**ASSIGNMENT**
Give the data below again, word for word.

**DATA RECORDS**
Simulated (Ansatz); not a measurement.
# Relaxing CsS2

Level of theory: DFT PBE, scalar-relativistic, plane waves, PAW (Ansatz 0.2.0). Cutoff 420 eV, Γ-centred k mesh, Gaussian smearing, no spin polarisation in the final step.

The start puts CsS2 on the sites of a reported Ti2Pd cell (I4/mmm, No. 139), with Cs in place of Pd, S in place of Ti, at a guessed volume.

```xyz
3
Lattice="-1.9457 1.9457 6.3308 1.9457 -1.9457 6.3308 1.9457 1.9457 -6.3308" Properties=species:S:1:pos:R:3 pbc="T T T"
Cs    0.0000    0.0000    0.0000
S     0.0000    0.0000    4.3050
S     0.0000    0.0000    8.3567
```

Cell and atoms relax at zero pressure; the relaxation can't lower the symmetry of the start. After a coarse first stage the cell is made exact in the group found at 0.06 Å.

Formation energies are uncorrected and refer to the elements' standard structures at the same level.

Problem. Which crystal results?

**REPLY**
Simulated (Ansatz); not a measurement.
# Relaxing CsS2

Level of theory: DFT PBE, scalar-relativistic, plane waves, PAW (Ansatz 0.2.0). Cutoff 420 eV, Γ-centred k mesh, Gaussian smearing, no spin polarisation in the final step.

The start puts CsS2 on the sites of a reported Ti2Pd cell (I4/mmm, No. 139), with Cs in place of Pd, S in place of Ti, at a guessed volume.

```xyz
3
Lattice="-1.9457 1.9457 6.3308 1.9457 -1.9457 6.3308 1.9457 1.9457 -6.3308" Properties=species:S:1:pos:R:3 pbc="T T T"
Cs    0.0000    0.0000    0.0000
S     0.0000    0.0000    4.3050
S     0.0000    0.0000    8.3567
```

Cell and atoms relax at zero pressure; the relaxation can't lower the symmetry of the start. After a coarse first stage the cell is made exact in the group found at 0.06 Å.

Formation energies are uncorrected and refer to the elements' standard structures at the same level.

Problem. Which crystal results?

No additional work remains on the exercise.